**Data records:**
»»

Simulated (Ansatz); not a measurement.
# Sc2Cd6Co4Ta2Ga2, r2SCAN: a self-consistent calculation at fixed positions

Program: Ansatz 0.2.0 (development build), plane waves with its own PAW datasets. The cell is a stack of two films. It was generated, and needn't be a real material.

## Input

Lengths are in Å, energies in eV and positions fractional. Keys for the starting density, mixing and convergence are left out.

««

**Required action:** Word for word, retype each record.

**Written response:**
Simulated (Ansatz); not a measurement.
# Sc2Cd6Co4Ta2Ga2, r2SCAN: a self-consistent calculation at fixed positions

Program: Ansatz 0.2.0 (development build), plane waves with its own PAW datasets. The cell is a stack of two films. It was generated, and needn't be a real material.

## Input

Lengths are in Å, energies in eV and positions fractional. Keys for the starting density, mixing and convergence are left out.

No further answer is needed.